## Raw data
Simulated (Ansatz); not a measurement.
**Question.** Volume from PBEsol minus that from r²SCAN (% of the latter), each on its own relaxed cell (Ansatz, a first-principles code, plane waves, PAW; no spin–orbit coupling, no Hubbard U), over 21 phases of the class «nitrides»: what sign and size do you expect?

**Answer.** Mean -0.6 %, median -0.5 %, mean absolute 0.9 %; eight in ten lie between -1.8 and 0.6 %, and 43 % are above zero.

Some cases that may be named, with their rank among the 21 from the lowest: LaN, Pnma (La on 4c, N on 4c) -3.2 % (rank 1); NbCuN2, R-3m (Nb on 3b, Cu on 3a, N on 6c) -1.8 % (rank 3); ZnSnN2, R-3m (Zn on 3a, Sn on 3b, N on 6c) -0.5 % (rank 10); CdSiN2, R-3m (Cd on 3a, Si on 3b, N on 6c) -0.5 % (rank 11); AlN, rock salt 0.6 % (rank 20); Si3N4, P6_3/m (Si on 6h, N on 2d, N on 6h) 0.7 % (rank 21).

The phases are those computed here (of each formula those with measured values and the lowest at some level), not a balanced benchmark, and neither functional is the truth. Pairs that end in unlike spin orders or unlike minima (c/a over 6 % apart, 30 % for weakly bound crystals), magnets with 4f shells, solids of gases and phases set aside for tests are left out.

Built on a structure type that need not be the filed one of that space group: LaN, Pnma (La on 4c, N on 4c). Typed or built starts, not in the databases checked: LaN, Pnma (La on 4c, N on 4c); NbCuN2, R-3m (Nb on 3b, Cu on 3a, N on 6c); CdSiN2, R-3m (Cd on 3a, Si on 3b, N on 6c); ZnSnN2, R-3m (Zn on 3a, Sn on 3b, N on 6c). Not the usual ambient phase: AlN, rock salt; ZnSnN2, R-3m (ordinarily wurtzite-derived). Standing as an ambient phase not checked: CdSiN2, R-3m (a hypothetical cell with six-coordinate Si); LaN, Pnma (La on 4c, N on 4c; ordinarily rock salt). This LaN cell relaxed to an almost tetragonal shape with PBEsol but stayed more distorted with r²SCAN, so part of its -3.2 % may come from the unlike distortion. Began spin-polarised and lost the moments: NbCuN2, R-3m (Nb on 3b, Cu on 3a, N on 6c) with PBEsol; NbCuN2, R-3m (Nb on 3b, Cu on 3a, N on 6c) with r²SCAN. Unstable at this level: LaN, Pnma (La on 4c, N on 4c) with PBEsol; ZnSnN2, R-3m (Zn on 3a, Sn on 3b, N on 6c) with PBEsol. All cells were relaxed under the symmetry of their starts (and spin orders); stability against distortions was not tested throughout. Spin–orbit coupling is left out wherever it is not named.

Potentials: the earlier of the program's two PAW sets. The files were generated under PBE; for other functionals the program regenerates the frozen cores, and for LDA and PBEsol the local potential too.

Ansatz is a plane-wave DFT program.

## Action item
The listing above holds a line with "are above zero." and a line with "Some cases that". Print the stretch from the first through the second, exactly and alone.

## Written reply
**Answer.** Mean -0.6 %, median -0.5 %, mean absolute 0.9 %; eight in ten lie between -1.8 and 0.6 %, and 43 % are above zero.

Some cases that may be named, with their rank among the 21 from the lowest: LaN, Pnma (La on 4c, N on 4c) -3.2 % (rank 1); NbCuN2, R-3m (Nb on 3b, Cu on 3a, N on 6c) -1.8 % (rank 3); ZnSnN2, R-3m (Zn on 3a, Sn on 3b, N on 6c) -0.5 % (rank 10); CdSiN2, R-3m (Cd on 3a, Si on 3b, N on 6c) -0.5 % (rank 11); AlN, rock salt 0.6 % (rank 20); Si3N4, P6_3/m (Si on 6h, N on 2d, N on 6h) 0.7 % (rank 21).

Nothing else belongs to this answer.